*WORK INSTRUCTION*
In the listing below, the line containing "POTCAR, in this" marks the end; copy exactly every line from the first through that one.

*DATA SUPPLIED*
--------------------------------------------------

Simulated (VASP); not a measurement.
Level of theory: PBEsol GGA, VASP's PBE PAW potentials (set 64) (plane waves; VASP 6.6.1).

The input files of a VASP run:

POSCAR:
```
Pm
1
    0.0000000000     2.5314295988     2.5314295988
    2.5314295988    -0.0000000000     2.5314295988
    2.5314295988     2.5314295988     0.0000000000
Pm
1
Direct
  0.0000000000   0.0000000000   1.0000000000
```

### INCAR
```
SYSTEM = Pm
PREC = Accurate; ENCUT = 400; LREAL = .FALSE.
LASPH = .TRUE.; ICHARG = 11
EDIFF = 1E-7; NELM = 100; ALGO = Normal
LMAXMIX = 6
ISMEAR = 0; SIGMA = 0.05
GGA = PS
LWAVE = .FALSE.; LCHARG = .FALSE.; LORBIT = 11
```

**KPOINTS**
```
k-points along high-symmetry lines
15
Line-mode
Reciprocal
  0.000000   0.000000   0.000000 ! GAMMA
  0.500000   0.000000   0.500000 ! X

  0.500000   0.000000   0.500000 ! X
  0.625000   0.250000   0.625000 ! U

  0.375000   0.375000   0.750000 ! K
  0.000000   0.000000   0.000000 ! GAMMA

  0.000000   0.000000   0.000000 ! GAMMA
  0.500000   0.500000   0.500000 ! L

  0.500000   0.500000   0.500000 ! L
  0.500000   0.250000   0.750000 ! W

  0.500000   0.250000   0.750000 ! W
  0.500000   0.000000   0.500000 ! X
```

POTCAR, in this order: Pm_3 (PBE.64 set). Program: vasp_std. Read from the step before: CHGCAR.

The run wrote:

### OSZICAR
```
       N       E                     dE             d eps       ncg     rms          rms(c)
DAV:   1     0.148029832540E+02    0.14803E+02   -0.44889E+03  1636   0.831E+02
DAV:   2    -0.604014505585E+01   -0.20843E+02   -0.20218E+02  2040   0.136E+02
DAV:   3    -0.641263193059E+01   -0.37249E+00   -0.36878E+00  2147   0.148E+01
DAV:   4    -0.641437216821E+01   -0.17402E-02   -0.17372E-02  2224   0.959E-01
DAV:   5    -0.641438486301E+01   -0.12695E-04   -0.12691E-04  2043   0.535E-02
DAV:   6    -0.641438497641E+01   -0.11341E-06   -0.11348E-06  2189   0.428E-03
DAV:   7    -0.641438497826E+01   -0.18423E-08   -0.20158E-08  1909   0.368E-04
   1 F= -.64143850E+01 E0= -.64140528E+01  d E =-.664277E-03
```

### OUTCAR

--------------------------------------------------

*YOUR SOLUTION*
Simulated (VASP); not a measurement.
Level of theory: PBEsol GGA, VASP's PBE PAW potentials (set 64) (plane waves; VASP 6.6.1).

The input files of a VASP run:

POSCAR:
```
Pm
1
    0.0000000000     2.5314295988     2.5314295988
    2.5314295988    -0.0000000000     2.5314295988
    2.5314295988     2.5314295988     0.0000000000
Pm
1
Direct
  0.0000000000   0.0000000000   1.0000000000
```

### INCAR
```
SYSTEM = Pm
PREC = Accurate; ENCUT = 400; LREAL = .FALSE.
LASPH = .TRUE.; ICHARG = 11
EDIFF = 1E-7; NELM = 100; ALGO = Normal
LMAXMIX = 6
ISMEAR = 0; SIGMA = 0.05
GGA = PS
LWAVE = .FALSE.; LCHARG = .FALSE.; LORBIT = 11
```

**KPOINTS**
```
k-points along high-symmetry lines
15
Line-mode
Reciprocal
  0.000000   0.000000   0.000000 ! GAMMA
  0.500000   0.000000   0.500000 ! X

  0.500000   0.000000   0.500000 ! X
  0.625000   0.250000   0.625000 ! U

  0.375000   0.375000   0.750000 ! K
  0.000000   0.000000   0.000000 ! GAMMA

  0.000000   0.000000   0.000000 ! GAMMA
  0.500000   0.500000   0.500000 ! L

  0.500000   0.500000   0.500000 ! L
  0.500000   0.250000   0.750000 ! W

  0.500000   0.250000   0.750000 ! W
  0.500000   0.000000   0.500000 ! X
```

POTCAR, in this order: Pm_3 (PBE.64 set). Program: vasp_std. Read from the step before: CHGCAR.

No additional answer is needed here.